**WORK TASK**.
Your answer is the lines below, exactly, from the one that contains "# BaTiO3, r2SCAN50: a" through the one that contains "Program: Ansatz 0.2.0", both included.

____________________

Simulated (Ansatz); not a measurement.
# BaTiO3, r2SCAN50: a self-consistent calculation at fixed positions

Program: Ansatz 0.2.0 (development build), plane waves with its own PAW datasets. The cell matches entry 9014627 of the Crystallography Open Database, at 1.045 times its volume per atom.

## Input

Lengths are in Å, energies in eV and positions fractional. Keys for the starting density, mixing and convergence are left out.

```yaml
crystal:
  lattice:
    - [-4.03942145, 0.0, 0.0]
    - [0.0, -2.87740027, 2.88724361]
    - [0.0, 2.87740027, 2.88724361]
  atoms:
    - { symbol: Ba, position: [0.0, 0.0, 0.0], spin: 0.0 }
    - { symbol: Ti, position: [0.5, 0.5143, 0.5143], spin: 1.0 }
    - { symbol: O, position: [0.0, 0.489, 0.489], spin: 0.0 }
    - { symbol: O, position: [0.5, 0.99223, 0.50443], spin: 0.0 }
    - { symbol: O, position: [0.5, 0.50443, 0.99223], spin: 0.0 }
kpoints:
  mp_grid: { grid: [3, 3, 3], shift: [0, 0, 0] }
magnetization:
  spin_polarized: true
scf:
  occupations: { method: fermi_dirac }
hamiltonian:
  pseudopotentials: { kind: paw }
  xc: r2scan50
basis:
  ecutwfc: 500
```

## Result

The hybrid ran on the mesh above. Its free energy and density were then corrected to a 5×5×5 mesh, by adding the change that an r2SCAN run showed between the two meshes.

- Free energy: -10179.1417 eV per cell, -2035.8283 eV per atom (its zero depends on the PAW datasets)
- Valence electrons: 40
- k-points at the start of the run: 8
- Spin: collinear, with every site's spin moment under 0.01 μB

____________________

**ANSWER BOX**.
# BaTiO3, r2SCAN50: a self-consistent calculation at fixed positions

Program: Ansatz 0.2.0 (development build), plane waves with its own PAW datasets. The cell matches entry 9014627 of the Crystallography Open Database, at 1.045 times its volume per atom.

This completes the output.